**Source information**

******

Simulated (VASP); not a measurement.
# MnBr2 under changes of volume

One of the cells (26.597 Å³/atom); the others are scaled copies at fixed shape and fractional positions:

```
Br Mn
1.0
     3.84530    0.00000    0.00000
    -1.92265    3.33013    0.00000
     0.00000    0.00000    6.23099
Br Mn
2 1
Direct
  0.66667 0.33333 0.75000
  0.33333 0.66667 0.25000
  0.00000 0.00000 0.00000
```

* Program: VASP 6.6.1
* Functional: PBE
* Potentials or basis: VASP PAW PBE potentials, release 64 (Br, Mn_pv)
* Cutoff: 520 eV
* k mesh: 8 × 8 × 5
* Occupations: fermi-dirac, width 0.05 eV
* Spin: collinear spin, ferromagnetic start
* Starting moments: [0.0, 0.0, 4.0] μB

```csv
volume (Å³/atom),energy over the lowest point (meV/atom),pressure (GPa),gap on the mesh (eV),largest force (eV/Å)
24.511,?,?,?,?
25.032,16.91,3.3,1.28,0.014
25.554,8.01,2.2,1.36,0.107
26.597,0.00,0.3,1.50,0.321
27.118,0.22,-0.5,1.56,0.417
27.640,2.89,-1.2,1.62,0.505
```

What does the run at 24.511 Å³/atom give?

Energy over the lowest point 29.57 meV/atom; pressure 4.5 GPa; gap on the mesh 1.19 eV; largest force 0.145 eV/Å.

******

**Work order**
In this exercise, copy only the lines from the opening line of the material through the line where "What does the run at 24.511 Å³/atom give?" appears.

**Expected answer**
Simulated (VASP); not a measurement.
# MnBr2 under changes of volume

One of the cells (26.597 Å³/atom); the others are scaled copies at fixed shape and fractional positions:

```
Br Mn
1.0
     3.84530    0.00000    0.00000
    -1.92265    3.33013    0.00000
     0.00000    0.00000    6.23099
Br Mn
2 1
Direct
  0.66667 0.33333 0.75000
  0.33333 0.66667 0.25000
  0.00000 0.00000 0.00000
```

* Program: VASP 6.6.1
* Functional: PBE
* Potentials or basis: VASP PAW PBE potentials, release 64 (Br, Mn_pv)
* Cutoff: 520 eV
* k mesh: 8 × 8 × 5
* Occupations: fermi-dirac, width 0.05 eV
* Spin: collinear spin, ferromagnetic start
* Starting moments: [0.0, 0.0, 4.0] μB

```csv
volume (Å³/atom),energy over the lowest point (meV/atom),pressure (GPa),gap on the mesh (eV),largest force (eV/Å)
24.511,?,?,?,?
25.032,16.91,3.3,1.28,0.014
25.554,8.01,2.2,1.36,0.107
26.597,0.00,0.3,1.50,0.321
27.118,0.22,-0.5,1.56,0.417
27.640,2.89,-1.2,1.62,0.505
```

What does the run at 24.511 Å³/atom give?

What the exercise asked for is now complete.